→ Data excerpts
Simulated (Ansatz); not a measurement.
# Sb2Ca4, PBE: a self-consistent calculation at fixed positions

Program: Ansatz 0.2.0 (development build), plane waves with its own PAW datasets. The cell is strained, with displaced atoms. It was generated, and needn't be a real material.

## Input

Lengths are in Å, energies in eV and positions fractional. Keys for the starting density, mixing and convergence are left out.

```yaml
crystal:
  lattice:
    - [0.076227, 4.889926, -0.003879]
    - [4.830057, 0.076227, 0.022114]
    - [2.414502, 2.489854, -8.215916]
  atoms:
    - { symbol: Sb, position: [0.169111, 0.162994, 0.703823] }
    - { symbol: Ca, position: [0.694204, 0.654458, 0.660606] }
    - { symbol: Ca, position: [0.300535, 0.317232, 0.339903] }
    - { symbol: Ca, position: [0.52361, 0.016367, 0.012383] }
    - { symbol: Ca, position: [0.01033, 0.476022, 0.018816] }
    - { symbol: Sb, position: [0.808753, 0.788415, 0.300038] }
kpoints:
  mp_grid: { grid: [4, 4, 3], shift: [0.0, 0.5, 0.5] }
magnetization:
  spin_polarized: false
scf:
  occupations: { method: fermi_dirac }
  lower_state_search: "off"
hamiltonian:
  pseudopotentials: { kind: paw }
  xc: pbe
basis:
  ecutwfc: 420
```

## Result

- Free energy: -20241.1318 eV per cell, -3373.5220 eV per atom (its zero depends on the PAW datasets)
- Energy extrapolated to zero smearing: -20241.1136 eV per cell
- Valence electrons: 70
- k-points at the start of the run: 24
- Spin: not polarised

→ Assigned task
Reproduce only the lines above, starting at the line with "Program: Ansatz 0.2.0" and ending at the line with "- k-points at the start of the run: 24", exactly as written.

→ Result
Program: Ansatz 0.2.0 (development build), plane waves with its own PAW datasets. The cell is strained, with displaced atoms. It was generated, and needn't be a real material.

## Input

Lengths are in Å, energies in eV and positions fractional. Keys for the starting density, mixing and convergence are left out.

```yaml
crystal:
  lattice:
    - [0.076227, 4.889926, -0.003879]
    - [4.830057, 0.076227, 0.022114]
    - [2.414502, 2.489854, -8.215916]
  atoms:
    - { symbol: Sb, position: [0.169111, 0.162994, 0.703823] }
    - { symbol: Ca, position: [0.694204, 0.654458, 0.660606] }
    - { symbol: Ca, position: [0.300535, 0.317232, 0.339903] }
    - { symbol: Ca, position: [0.52361, 0.016367, 0.012383] }
    - { symbol: Ca, position: [0.01033, 0.476022, 0.018816] }
    - { symbol: Sb, position: [0.808753, 0.788415, 0.300038] }
kpoints:
  mp_grid: { grid: [4, 4, 3], shift: [0.0, 0.5, 0.5] }
magnetization:
  spin_polarized: false
scf:
  occupations: { method: fermi_dirac }
  lower_state_search: "off"
hamiltonian:
  pseudopotentials: { kind: paw }
  xc: pbe
basis:
  ecutwfc: 420
```

## Result

- Free energy: -20241.1318 eV per cell, -3373.5220 eV per atom (its zero depends on the PAW datasets)
- Energy extrapolated to zero smearing: -20241.1136 eV per cell
- Valence electrons: 70
- k-points at the start of the run: 24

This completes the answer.